Work request:
Every entry must appear in the answer exactly as written.

Given records:
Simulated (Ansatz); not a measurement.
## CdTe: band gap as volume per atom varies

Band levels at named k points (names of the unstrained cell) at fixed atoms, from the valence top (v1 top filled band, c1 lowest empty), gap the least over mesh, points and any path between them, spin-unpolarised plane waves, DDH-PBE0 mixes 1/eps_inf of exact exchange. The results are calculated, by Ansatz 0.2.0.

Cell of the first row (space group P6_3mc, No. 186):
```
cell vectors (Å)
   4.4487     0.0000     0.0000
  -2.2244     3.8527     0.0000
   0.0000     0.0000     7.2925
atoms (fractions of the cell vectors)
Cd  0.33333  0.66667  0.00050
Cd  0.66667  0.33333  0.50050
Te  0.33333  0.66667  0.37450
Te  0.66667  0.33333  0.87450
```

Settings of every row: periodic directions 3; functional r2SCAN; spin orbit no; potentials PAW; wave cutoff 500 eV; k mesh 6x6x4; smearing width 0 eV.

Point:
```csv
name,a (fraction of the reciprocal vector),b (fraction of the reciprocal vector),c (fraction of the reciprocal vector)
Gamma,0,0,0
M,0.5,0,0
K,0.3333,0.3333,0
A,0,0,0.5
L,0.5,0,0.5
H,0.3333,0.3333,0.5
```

Written solution:
Simulated (Ansatz); not a measurement.
## CdTe: band gap as volume per atom varies

Band levels at named k points (names of the unstrained cell) at fixed atoms, from the valence top (v1 top filled band, c1 lowest empty), gap the least over mesh, points and any path between them, spin-unpolarised plane waves, DDH-PBE0 mixes 1/eps_inf of exact exchange. The results are calculated, by Ansatz 0.2.0.

Cell of the first row (space group P6_3mc, No. 186):
```
cell vectors (Å)
   4.4487     0.0000     0.0000
  -2.2244     3.8527     0.0000
   0.0000     0.0000     7.2925
atoms (fractions of the cell vectors)
Cd  0.33333  0.66667  0.00050
Cd  0.66667  0.33333  0.50050
Te  0.33333  0.66667  0.37450
Te  0.66667  0.33333  0.87450
```

Settings of every row: periodic directions 3; functional r2SCAN; spin orbit no; potentials PAW; wave cutoff 500 eV; k mesh 6x6x4; smearing width 0 eV.

Point:
```csv
name,a (fraction of the reciprocal vector),b (fraction of the reciprocal vector),c (fraction of the reciprocal vector)
Gamma,0,0,0
M,0.5,0,0
K,0.3333,0.3333,0
A,0,0,0.5
L,0.5,0,0.5
H,0.3333,0.3333,0.5
```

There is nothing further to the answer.